## Given records
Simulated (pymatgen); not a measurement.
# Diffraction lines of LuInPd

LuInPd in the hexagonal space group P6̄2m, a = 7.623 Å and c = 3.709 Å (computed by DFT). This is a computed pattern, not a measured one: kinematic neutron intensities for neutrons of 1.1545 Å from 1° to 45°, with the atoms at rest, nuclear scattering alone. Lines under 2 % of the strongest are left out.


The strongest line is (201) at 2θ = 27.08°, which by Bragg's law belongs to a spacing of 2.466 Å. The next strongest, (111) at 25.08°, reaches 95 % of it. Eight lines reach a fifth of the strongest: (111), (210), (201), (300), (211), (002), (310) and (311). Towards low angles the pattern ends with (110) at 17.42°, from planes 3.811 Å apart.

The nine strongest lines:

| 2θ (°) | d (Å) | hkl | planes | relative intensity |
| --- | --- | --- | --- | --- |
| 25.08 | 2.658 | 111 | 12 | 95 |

## Task item
Output the full listing above once again, verbatim.

## Task answer
Simulated (pymatgen); not a measurement.
# Diffraction lines of LuInPd

LuInPd in the hexagonal space group P6̄2m, a = 7.623 Å and c = 3.709 Å (computed by DFT). This is a computed pattern, not a measured one: kinematic neutron intensities for neutrons of 1.1545 Å from 1° to 45°, with the atoms at rest, nuclear scattering alone. Lines under 2 % of the strongest are left out.


The strongest line is (201) at 2θ = 27.08°, which by Bragg's law belongs to a spacing of 2.466 Å. The next strongest, (111) at 25.08°, reaches 95 % of it. Eight lines reach a fifth of the strongest: (111), (210), (201), (300), (211), (002), (310) and (311). Towards low angles the pattern ends with (110) at 17.42°, from planes 3.811 Å apart.

The nine strongest lines:

| 2θ (°) | d (Å) | hkl | planes | relative intensity |
| --- | --- | --- | --- | --- |
| 25.08 | 2.658 | 111 | 12 | 95 |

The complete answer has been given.